EXTRACTED INFORMATION —
━━━

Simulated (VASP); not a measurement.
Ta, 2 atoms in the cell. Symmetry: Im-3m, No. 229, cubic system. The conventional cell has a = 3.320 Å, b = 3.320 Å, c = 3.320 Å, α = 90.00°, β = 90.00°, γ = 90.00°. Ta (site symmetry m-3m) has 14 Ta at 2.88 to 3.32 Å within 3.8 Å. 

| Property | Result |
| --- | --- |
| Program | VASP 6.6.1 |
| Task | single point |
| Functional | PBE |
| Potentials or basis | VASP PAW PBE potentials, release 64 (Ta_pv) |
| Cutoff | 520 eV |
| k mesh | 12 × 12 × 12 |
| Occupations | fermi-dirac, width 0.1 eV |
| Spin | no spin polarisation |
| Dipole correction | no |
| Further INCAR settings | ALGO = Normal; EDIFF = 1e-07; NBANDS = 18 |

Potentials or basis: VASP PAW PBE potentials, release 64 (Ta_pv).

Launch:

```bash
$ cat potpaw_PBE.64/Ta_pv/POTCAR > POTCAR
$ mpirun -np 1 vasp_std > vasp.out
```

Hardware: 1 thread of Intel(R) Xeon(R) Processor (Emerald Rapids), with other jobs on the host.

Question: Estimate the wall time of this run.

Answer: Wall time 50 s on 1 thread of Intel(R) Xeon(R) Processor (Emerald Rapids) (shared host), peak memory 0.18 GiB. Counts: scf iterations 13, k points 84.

━━━

ACTION ITEM — Restate exactly the records above from their first line through the line that holds "Question: Estimate the wall time of this run.", please, including both and leaving out all others.

EXERCISE SOLUTION —
Simulated (VASP); not a measurement.
Ta, 2 atoms in the cell. Symmetry: Im-3m, No. 229, cubic system. The conventional cell has a = 3.320 Å, b = 3.320 Å, c = 3.320 Å, α = 90.00°, β = 90.00°, γ = 90.00°. Ta (site symmetry m-3m) has 14 Ta at 2.88 to 3.32 Å within 3.8 Å. 

| Property | Result |
| --- | --- |
| Program | VASP 6.6.1 |
| Task | single point |
| Functional | PBE |
| Potentials or basis | VASP PAW PBE potentials, release 64 (Ta_pv) |
| Cutoff | 520 eV |
| k mesh | 12 × 12 × 12 |
| Occupations | fermi-dirac, width 0.1 eV |
| Spin | no spin polarisation |
| Dipole correction | no |
| Further INCAR settings | ALGO = Normal; EDIFF = 1e-07; NBANDS = 18 |

Potentials or basis: VASP PAW PBE potentials, release 64 (Ta_pv).

Launch:

```bash
$ cat potpaw_PBE.64/Ta_pv/POTCAR > POTCAR
$ mpirun -np 1 vasp_std > vasp.out
```

Hardware: 1 thread of Intel(R) Xeon(R) Processor (Emerald Rapids), with other jobs on the host.

Question: Estimate the wall time of this run.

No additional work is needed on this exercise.